● **Record extracts**
-- Opening Marker --

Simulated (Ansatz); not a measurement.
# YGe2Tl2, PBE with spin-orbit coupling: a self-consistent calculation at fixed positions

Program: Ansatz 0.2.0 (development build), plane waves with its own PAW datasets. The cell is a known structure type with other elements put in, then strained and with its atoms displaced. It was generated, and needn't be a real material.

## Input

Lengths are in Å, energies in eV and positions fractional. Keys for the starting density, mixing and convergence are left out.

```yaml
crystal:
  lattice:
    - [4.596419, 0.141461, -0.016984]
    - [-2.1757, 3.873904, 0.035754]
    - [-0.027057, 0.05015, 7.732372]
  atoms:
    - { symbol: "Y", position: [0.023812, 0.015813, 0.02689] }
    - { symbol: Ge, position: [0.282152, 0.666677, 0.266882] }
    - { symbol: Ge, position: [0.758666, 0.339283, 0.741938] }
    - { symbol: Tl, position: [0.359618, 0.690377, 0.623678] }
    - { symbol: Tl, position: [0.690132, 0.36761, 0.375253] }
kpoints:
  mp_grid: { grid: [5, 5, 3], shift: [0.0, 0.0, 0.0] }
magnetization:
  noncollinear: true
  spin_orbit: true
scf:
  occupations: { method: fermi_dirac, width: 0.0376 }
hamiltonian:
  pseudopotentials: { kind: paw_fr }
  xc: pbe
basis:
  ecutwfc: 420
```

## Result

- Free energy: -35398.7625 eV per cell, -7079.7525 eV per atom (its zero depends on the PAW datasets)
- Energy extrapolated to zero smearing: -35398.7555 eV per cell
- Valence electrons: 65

-- Closing Marker --

● **Work order**
Once you find the line with "Program: Ansatz 0.2.0" above, print it and every line after it up to and including the line with "- Energy extrapolated", exactly as written and nothing else.

● **Answer area**
Program: Ansatz 0.2.0 (development build), plane waves with its own PAW datasets. The cell is a known structure type with other elements put in, then strained and with its atoms displaced. It was generated, and needn't be a real material.

## Input

Lengths are in Å, energies in eV and positions fractional. Keys for the starting density, mixing and convergence are left out.

```yaml
crystal:
  lattice:
    - [4.596419, 0.141461, -0.016984]
    - [-2.1757, 3.873904, 0.035754]
    - [-0.027057, 0.05015, 7.732372]
  atoms:
    - { symbol: "Y", position: [0.023812, 0.015813, 0.02689] }
    - { symbol: Ge, position: [0.282152, 0.666677, 0.266882] }
    - { symbol: Ge, position: [0.758666, 0.339283, 0.741938] }
    - { symbol: Tl, position: [0.359618, 0.690377, 0.623678] }
    - { symbol: Tl, position: [0.690132, 0.36761, 0.375253] }
kpoints:
  mp_grid: { grid: [5, 5, 3], shift: [0.0, 0.0, 0.0] }
magnetization:
  noncollinear: true
  spin_orbit: true
scf:
  occupations: { method: fermi_dirac, width: 0.0376 }
hamiltonian:
  pseudopotentials: { kind: paw_fr }
  xc: pbe
basis:
  ecutwfc: 420
```

## Result

- Free energy: -35398.7625 eV per cell, -7079.7525 eV per atom (its zero depends on the PAW datasets)
- Energy extrapolated to zero smearing: -35398.7555 eV per cell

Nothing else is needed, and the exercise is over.